================

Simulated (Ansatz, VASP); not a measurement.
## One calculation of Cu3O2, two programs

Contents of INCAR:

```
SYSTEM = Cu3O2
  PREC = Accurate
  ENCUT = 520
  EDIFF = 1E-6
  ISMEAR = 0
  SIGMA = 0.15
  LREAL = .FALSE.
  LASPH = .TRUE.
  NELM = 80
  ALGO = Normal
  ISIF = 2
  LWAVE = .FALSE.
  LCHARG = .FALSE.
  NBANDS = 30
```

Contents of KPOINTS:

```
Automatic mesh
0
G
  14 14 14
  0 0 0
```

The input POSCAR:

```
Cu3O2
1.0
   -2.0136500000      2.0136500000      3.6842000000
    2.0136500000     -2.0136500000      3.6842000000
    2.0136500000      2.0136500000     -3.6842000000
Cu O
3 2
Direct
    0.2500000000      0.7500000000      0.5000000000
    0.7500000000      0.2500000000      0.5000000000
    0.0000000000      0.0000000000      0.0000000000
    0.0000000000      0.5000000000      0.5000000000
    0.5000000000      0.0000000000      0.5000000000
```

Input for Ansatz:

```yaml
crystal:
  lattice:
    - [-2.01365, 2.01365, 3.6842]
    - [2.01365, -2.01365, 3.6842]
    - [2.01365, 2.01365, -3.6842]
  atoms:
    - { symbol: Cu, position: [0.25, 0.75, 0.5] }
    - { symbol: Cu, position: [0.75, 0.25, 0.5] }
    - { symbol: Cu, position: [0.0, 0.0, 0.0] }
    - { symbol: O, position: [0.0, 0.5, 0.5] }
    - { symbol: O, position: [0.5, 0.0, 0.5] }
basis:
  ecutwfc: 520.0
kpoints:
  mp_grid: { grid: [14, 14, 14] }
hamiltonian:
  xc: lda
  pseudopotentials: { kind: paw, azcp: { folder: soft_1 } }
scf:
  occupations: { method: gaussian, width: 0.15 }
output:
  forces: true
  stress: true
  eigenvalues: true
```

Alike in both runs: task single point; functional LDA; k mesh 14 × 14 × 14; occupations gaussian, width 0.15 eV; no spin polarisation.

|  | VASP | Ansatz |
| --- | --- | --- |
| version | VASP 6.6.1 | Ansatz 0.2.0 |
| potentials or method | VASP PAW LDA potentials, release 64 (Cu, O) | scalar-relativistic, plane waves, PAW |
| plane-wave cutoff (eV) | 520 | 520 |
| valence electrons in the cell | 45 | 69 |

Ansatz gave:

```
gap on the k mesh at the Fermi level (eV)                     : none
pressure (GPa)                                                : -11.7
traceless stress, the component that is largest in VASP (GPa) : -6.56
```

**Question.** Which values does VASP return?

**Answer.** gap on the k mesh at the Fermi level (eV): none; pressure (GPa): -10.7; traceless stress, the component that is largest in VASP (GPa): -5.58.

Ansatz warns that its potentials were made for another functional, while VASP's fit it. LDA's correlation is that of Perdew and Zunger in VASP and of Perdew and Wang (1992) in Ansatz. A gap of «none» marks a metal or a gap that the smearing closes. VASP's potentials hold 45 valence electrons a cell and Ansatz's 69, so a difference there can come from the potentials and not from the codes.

================

* **Work request**: Return, word for word, the lines of the data above from the line with "does VASP return?" through the line with "VASP (GPa): -5.58.", inclusive.

* **Your response**:
**Question.** Which values does VASP return?

**Answer.** gap on the k mesh at the Fermi level (eV): none; pressure (GPa): -10.7; traceless stress, the component that is largest in VASP (GPa): -5.58.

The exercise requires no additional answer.